__Supplied information__:
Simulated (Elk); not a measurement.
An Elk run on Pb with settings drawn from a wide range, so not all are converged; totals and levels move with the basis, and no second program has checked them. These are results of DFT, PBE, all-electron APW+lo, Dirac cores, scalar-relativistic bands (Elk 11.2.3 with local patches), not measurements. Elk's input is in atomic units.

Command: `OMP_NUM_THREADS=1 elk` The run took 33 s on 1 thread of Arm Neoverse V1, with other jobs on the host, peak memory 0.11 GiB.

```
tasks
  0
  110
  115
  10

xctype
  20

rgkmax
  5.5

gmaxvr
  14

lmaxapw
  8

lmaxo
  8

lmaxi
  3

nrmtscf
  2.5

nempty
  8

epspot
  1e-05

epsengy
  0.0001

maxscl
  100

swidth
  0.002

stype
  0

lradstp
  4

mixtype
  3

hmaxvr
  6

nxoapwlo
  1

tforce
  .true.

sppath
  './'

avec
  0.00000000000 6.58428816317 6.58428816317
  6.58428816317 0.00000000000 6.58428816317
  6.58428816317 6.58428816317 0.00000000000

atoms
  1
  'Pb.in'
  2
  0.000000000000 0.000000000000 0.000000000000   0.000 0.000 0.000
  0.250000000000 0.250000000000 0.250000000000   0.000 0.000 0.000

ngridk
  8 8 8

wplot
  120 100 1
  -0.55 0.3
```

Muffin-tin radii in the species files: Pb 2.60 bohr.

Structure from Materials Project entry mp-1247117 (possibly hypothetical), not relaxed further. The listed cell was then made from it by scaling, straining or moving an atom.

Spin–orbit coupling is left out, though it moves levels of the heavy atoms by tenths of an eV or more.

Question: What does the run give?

__Action item__:
Please output an exact copy of the lines above, from the opening line of the data down to the line that contains "Spin–orbit coupling is".

__Expected answer__:
Simulated (Elk); not a measurement.
An Elk run on Pb with settings drawn from a wide range, so not all are converged; totals and levels move with the basis, and no second program has checked them. These are results of DFT, PBE, all-electron APW+lo, Dirac cores, scalar-relativistic bands (Elk 11.2.3 with local patches), not measurements. Elk's input is in atomic units.

Command: `OMP_NUM_THREADS=1 elk` The run took 33 s on 1 thread of Arm Neoverse V1, with other jobs on the host, peak memory 0.11 GiB.

```
tasks
  0
  110
  115
  10

xctype
  20

rgkmax
  5.5

gmaxvr
  14

lmaxapw
  8

lmaxo
  8

lmaxi
  3

nrmtscf
  2.5

nempty
  8

epspot
  1e-05

epsengy
  0.0001

maxscl
  100

swidth
  0.002

stype
  0

lradstp
  4

mixtype
  3

hmaxvr
  6

nxoapwlo
  1

tforce
  .true.

sppath
  './'

avec
  0.00000000000 6.58428816317 6.58428816317
  6.58428816317 0.00000000000 6.58428816317
  6.58428816317 6.58428816317 0.00000000000

atoms
  1
  'Pb.in'
  2
  0.000000000000 0.000000000000 0.000000000000   0.000 0.000 0.000
  0.250000000000 0.250000000000 0.250000000000   0.000 0.000 0.000

ngridk
  8 8 8

wplot
  120 100 1
  -0.55 0.3
```

Muffin-tin radii in the species files: Pb 2.60 bohr.

Structure from Materials Project entry mp-1247117 (possibly hypothetical), not relaxed further. The listed cell was then made from it by scaling, straining or moving an atom.

Spin–orbit coupling is left out, though it moves levels of the heavy atoms by tenths of an eV or more.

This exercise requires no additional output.